• [RAW DATA]:
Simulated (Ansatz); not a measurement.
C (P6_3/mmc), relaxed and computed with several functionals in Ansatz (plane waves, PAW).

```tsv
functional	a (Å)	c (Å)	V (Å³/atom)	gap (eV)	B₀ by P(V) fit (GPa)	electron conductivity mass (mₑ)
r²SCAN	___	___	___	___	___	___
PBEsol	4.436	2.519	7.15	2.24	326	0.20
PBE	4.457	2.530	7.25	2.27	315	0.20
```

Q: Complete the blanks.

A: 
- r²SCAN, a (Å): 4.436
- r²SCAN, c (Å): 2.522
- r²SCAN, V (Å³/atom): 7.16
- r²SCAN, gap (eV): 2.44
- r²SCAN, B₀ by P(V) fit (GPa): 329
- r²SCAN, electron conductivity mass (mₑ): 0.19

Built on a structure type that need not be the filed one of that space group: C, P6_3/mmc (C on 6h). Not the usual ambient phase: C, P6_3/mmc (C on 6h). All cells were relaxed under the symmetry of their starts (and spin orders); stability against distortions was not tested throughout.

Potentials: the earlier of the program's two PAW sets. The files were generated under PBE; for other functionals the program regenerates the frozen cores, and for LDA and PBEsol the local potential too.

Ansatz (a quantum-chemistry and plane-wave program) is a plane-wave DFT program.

• [WORK REQUEST]: All records are to be retyped precisely.

• [RESULT]:
Simulated (Ansatz); not a measurement.
C (P6_3/mmc), relaxed and computed with several functionals in Ansatz (plane waves, PAW).

```tsv
functional	a (Å)	c (Å)	V (Å³/atom)	gap (eV)	B₀ by P(V) fit (GPa)	electron conductivity mass (mₑ)
r²SCAN	___	___	___	___	___	___
PBEsol	4.436	2.519	7.15	2.24	326	0.20
PBE	4.457	2.530	7.25	2.27	315	0.20
```

Q: Complete the blanks.

A: 
- r²SCAN, a (Å): 4.436
- r²SCAN, c (Å): 2.522
- r²SCAN, V (Å³/atom): 7.16
- r²SCAN, gap (eV): 2.44
- r²SCAN, B₀ by P(V) fit (GPa): 329
- r²SCAN, electron conductivity mass (mₑ): 0.19

Built on a structure type that need not be the filed one of that space group: C, P6_3/mmc (C on 6h). Not the usual ambient phase: C, P6_3/mmc (C on 6h). All cells were relaxed under the symmetry of their starts (and spin orders); stability against distortions was not tested throughout.

Potentials: the earlier of the program's two PAW sets. The files were generated under PBE; for other functionals the program regenerates the frozen cores, and for LDA and PBEsol the local potential too.

Ansatz (a quantum-chemistry and plane-wave program) is a plane-wave DFT program.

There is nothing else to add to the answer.